[[ Record excerpts open ]]

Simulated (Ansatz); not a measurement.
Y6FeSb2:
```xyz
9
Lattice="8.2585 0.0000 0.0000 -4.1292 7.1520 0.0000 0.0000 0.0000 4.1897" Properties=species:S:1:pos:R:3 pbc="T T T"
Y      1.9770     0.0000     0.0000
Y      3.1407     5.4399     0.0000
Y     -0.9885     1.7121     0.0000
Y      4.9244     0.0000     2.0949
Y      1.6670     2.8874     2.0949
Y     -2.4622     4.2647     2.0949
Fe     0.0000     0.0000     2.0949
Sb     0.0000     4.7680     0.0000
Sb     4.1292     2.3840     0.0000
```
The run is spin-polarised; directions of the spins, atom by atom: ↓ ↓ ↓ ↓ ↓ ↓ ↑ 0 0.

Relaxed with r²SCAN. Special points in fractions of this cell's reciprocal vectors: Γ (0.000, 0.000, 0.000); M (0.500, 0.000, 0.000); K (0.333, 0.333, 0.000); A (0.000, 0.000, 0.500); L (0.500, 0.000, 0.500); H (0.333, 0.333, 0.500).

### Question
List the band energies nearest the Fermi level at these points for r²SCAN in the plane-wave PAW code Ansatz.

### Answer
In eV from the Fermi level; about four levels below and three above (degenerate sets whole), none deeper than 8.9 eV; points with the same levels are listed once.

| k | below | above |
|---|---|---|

[[ Record excerpts closed ]]

> Activity:
Set down the material above again, word for word.

> Task solution:
Simulated (Ansatz); not a measurement.
Y6FeSb2:
```xyz
9
Lattice="8.2585 0.0000 0.0000 -4.1292 7.1520 0.0000 0.0000 0.0000 4.1897" Properties=species:S:1:pos:R:3 pbc="T T T"
Y      1.9770     0.0000     0.0000
Y      3.1407     5.4399     0.0000
Y     -0.9885     1.7121     0.0000
Y      4.9244     0.0000     2.0949
Y      1.6670     2.8874     2.0949
Y     -2.4622     4.2647     2.0949
Fe     0.0000     0.0000     2.0949
Sb     0.0000     4.7680     0.0000
Sb     4.1292     2.3840     0.0000
```
The run is spin-polarised; directions of the spins, atom by atom: ↓ ↓ ↓ ↓ ↓ ↓ ↑ 0 0.

Relaxed with r²SCAN. Special points in fractions of this cell's reciprocal vectors: Γ (0.000, 0.000, 0.000); M (0.500, 0.000, 0.000); K (0.333, 0.333, 0.000); A (0.000, 0.000, 0.500); L (0.500, 0.000, 0.500); H (0.333, 0.333, 0.500).

### Question
List the band energies nearest the Fermi level at these points for r²SCAN in the plane-wave PAW code Ansatz.

### Answer
In eV from the Fermi level; about four levels below and three above (degenerate sets whole), none deeper than 8.9 eV; points with the same levels are listed once.

| k | below | above |
|---|---|---|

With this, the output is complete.